━━━ Source material ━━━

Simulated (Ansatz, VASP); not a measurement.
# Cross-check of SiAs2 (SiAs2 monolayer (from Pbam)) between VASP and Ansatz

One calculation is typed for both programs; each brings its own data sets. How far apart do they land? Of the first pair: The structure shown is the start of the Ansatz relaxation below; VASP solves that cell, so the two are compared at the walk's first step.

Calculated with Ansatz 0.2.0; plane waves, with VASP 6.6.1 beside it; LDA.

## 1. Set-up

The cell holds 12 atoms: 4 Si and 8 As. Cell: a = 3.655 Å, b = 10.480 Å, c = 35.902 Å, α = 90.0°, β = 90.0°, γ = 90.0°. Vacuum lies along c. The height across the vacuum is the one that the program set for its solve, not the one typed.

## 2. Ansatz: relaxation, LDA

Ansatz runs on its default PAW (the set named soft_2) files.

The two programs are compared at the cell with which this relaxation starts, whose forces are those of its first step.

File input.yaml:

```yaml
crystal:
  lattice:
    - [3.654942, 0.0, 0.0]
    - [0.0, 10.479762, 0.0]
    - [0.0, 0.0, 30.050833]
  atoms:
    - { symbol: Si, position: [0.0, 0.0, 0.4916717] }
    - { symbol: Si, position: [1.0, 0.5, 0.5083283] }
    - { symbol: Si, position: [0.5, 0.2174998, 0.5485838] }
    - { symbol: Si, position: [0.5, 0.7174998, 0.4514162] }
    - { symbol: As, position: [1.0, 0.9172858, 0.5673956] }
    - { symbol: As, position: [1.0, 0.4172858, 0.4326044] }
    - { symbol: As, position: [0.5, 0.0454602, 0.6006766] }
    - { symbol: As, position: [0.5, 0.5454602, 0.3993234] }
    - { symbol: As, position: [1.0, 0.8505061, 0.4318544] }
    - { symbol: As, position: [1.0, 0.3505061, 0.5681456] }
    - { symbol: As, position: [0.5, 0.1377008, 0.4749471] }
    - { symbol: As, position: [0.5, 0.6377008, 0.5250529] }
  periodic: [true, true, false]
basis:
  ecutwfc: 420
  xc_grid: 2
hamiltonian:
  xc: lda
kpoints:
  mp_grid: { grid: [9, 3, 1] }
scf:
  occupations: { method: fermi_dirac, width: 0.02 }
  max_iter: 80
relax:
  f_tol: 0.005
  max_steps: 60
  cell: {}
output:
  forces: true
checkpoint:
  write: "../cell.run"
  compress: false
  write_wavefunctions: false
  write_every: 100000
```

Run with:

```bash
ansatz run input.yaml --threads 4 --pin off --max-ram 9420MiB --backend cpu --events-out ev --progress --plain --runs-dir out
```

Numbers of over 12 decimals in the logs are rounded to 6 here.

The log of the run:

━━━

**Exercise:** Include the first line, the line containing "One calculation is", and every line between them, copied exactly from the material above; output no other line.

**Exercise answer:**
Simulated (Ansatz, VASP); not a measurement.
# Cross-check of SiAs2 (SiAs2 monolayer (from Pbam)) between VASP and Ansatz

One calculation is typed for both programs; each brings its own data sets. How far apart do they land? Of the first pair: The structure shown is the start of the Ansatz relaxation below; VASP solves that cell, so the two are compared at the walk's first step.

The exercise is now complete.